*The data*
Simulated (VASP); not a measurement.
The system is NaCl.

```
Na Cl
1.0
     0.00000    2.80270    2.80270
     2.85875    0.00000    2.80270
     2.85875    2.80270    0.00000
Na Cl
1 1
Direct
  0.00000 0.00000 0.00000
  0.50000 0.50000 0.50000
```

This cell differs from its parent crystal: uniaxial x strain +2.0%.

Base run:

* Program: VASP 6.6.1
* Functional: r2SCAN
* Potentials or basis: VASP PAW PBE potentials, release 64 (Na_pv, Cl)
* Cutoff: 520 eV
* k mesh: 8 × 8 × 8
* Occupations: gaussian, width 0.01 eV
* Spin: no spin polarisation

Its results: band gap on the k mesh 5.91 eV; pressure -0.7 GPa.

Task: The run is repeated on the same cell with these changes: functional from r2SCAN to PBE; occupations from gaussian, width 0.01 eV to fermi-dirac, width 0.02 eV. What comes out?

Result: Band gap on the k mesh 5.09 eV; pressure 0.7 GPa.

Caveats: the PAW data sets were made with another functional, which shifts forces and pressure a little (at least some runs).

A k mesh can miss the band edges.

*Work item*
Return the opening line of the data and every line after it through the line containing "Its results: band", please, exactly as written and with nothing added.

*Exercise answer*
Simulated (VASP); not a measurement.
The system is NaCl.

```
Na Cl
1.0
     0.00000    2.80270    2.80270
     2.85875    0.00000    2.80270
     2.85875    2.80270    0.00000
Na Cl
1 1
Direct
  0.00000 0.00000 0.00000
  0.50000 0.50000 0.50000
```

This cell differs from its parent crystal: uniaxial x strain +2.0%.

Base run:

* Program: VASP 6.6.1
* Functional: r2SCAN
* Potentials or basis: VASP PAW PBE potentials, release 64 (Na_pv, Cl)
* Cutoff: 520 eV
* k mesh: 8 × 8 × 8
* Occupations: gaussian, width 0.01 eV
* Spin: no spin polarisation

Its results: band gap on the k mesh 5.91 eV; pressure -0.7 GPa.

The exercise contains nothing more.